§ Dataset content:
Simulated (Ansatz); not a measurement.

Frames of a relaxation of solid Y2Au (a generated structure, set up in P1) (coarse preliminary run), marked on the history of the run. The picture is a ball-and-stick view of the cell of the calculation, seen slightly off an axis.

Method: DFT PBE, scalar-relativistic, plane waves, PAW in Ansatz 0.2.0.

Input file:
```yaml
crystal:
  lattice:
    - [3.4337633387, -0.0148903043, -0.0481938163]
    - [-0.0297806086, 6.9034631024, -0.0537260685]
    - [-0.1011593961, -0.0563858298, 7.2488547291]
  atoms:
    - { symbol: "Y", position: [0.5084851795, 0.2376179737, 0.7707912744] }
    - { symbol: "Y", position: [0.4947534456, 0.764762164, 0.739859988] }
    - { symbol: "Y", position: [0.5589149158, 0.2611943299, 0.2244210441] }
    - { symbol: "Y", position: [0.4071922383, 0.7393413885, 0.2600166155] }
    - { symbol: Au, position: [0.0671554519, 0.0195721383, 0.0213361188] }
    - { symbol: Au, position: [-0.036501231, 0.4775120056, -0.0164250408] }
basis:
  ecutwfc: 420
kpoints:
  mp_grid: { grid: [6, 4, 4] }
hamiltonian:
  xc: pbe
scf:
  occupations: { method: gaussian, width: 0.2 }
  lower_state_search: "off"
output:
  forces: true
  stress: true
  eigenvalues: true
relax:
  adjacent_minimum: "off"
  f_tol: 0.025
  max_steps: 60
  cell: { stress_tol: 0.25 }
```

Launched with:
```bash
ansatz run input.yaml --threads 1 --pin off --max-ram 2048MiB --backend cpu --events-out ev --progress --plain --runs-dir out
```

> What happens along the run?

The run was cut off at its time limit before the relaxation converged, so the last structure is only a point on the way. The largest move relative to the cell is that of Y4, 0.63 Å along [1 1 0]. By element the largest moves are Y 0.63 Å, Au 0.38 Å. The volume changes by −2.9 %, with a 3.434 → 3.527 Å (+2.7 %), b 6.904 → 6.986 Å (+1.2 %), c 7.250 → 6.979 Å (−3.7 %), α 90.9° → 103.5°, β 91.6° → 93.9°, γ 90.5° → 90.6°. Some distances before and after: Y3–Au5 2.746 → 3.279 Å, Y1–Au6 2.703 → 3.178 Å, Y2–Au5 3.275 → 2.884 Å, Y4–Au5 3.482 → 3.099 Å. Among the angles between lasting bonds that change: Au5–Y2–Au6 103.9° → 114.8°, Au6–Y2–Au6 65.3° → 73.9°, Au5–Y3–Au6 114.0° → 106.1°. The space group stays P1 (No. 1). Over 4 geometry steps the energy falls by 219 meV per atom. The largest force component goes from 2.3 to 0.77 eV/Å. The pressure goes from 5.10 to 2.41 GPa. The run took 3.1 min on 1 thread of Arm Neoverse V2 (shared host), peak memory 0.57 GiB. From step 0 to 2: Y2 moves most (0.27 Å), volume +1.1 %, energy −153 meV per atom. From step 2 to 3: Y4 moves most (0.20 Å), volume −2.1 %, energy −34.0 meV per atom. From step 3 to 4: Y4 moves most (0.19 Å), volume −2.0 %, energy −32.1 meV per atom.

§ Work instruction: Quote, with nothing altered, all lines from the start of the entries to the line that carries "along the run?", inclusive.

§ Result:
Simulated (Ansatz); not a measurement.

Frames of a relaxation of solid Y2Au (a generated structure, set up in P1) (coarse preliminary run), marked on the history of the run. The picture is a ball-and-stick view of the cell of the calculation, seen slightly off an axis.

Method: DFT PBE, scalar-relativistic, plane waves, PAW in Ansatz 0.2.0.

Input file:
```yaml
crystal:
  lattice:
    - [3.4337633387, -0.0148903043, -0.0481938163]
    - [-0.0297806086, 6.9034631024, -0.0537260685]
    - [-0.1011593961, -0.0563858298, 7.2488547291]
  atoms:
    - { symbol: "Y", position: [0.5084851795, 0.2376179737, 0.7707912744] }
    - { symbol: "Y", position: [0.4947534456, 0.764762164, 0.739859988] }
    - { symbol: "Y", position: [0.5589149158, 0.2611943299, 0.2244210441] }
    - { symbol: "Y", position: [0.4071922383, 0.7393413885, 0.2600166155] }
    - { symbol: Au, position: [0.0671554519, 0.0195721383, 0.0213361188] }
    - { symbol: Au, position: [-0.036501231, 0.4775120056, -0.0164250408] }
basis:
  ecutwfc: 420
kpoints:
  mp_grid: { grid: [6, 4, 4] }
hamiltonian:
  xc: pbe
scf:
  occupations: { method: gaussian, width: 0.2 }
  lower_state_search: "off"
output:
  forces: true
  stress: true
  eigenvalues: true
relax:
  adjacent_minimum: "off"
  f_tol: 0.025
  max_steps: 60
  cell: { stress_tol: 0.25 }
```

Launched with:
```bash
ansatz run input.yaml --threads 1 --pin off --max-ram 2048MiB --backend cpu --events-out ev --progress --plain --runs-dir out
```

> What happens along the run?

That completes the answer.